ACTION ITEM -> The lines from the start of the records through the one containing "Ansatz 0.2.0; DFT, PBE, plane-wave" are to be transcribed exactly, and nothing else.

=== Begin Enclosure ===
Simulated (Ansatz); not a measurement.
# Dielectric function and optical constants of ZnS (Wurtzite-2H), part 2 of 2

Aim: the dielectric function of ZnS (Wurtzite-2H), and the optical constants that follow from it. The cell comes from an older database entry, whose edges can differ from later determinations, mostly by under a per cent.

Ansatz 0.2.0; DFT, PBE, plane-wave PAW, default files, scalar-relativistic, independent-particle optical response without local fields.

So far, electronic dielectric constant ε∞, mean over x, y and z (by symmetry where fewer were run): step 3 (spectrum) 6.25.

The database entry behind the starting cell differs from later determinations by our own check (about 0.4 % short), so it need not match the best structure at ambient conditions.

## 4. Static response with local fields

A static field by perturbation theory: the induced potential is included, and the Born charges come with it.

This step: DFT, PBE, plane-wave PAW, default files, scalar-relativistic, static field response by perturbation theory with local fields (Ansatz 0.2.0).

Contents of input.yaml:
=== End Enclosure ===

PROBLEM SOLUTION ->
Simulated (Ansatz); not a measurement.
# Dielectric function and optical constants of ZnS (Wurtzite-2H), part 2 of 2

Aim: the dielectric function of ZnS (Wurtzite-2H), and the optical constants that follow from it. The cell comes from an older database entry, whose edges can differ from later determinations, mostly by under a per cent.

Ansatz 0.2.0; DFT, PBE, plane-wave PAW, default files, scalar-relativistic, independent-particle optical response without local fields.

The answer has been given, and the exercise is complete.